After reading the entries below, copy word for word the lines from the first through the line containing "- Total energies", and stop there.

━━━━━━

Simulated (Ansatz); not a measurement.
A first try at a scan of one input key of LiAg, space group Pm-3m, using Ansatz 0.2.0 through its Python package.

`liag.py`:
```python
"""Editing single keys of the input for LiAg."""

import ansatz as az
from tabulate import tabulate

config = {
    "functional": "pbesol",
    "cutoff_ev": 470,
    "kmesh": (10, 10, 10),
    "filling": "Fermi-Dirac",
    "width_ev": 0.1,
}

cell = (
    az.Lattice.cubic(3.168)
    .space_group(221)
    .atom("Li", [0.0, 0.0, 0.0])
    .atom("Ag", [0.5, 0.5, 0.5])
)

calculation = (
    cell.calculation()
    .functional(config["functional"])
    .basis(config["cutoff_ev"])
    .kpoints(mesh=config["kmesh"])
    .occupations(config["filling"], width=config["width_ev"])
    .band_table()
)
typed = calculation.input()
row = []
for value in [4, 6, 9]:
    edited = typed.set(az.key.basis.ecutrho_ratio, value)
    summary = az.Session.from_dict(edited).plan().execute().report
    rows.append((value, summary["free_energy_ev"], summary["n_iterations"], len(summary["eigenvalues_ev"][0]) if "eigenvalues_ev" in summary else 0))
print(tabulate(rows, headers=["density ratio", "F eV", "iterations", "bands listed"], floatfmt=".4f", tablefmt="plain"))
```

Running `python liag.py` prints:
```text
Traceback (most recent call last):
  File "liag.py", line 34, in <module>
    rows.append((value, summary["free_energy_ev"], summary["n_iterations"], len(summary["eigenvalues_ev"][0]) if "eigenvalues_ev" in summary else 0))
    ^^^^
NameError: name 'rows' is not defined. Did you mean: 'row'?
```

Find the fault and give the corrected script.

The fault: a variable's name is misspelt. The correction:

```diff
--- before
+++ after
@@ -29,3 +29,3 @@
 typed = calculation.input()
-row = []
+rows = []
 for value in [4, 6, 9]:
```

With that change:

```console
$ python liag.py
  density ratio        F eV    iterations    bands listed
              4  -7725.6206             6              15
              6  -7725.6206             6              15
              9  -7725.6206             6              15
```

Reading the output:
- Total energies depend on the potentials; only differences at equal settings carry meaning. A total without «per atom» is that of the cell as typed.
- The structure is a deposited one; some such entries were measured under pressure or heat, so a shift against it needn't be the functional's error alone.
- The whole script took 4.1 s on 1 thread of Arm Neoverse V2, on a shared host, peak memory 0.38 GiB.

━━━━━━

- [EXERCISE RESPONSE]:
Simulated (Ansatz); not a measurement.
A first try at a scan of one input key of LiAg, space group Pm-3m, using Ansatz 0.2.0 through its Python package.

`liag.py`:
```python
"""Editing single keys of the input for LiAg."""

import ansatz as az
from tabulate import tabulate

config = {
    "functional": "pbesol",
    "cutoff_ev": 470,
    "kmesh": (10, 10, 10),
    "filling": "Fermi-Dirac",
    "width_ev": 0.1,
}

cell = (
    az.Lattice.cubic(3.168)
    .space_group(221)
    .atom("Li", [0.0, 0.0, 0.0])
    .atom("Ag", [0.5, 0.5, 0.5])
)

calculation = (
    cell.calculation()
    .functional(config["functional"])
    .basis(config["cutoff_ev"])
    .kpoints(mesh=config["kmesh"])
    .occupations(config["filling"], width=config["width_ev"])
    .band_table()
)
typed = calculation.input()
row = []
for value in [4, 6, 9]:
    edited = typed.set(az.key.basis.ecutrho_ratio, value)
    summary = az.Session.from_dict(edited).plan().execute().report
    rows.append((value, summary["free_energy_ev"], summary["n_iterations"], len(summary["eigenvalues_ev"][0]) if "eigenvalues_ev" in summary else 0))
print(tabulate(rows, headers=["density ratio", "F eV", "iterations", "bands listed"], floatfmt=".4f", tablefmt="plain"))
```

Running `python liag.py` prints:
```text
Traceback (most recent call last):
  File "liag.py", line 34, in <module>
    rows.append((value, summary["free_energy_ev"], summary["n_iterations"], len(summary["eigenvalues_ev"][0]) if "eigenvalues_ev" in summary else 0))
    ^^^^
NameError: name 'rows' is not defined. Did you mean: 'row'?
```

Find the fault and give the corrected script.

The fault: a variable's name is misspelt. The correction:

```diff
--- before
+++ after
@@ -29,3 +29,3 @@
 typed = calculation.input()
-row = []
+rows = []
 for value in [4, 6, 9]:
```

With that change:

```console
$ python liag.py
  density ratio        F eV    iterations    bands listed
              4  -7725.6206             6              15
              6  -7725.6206             6              15
              9  -7725.6206             6              15
```

Reading the output:
- Total energies depend on the potentials; only differences at equal settings carry meaning. A total without «per atom» is that of the cell as typed.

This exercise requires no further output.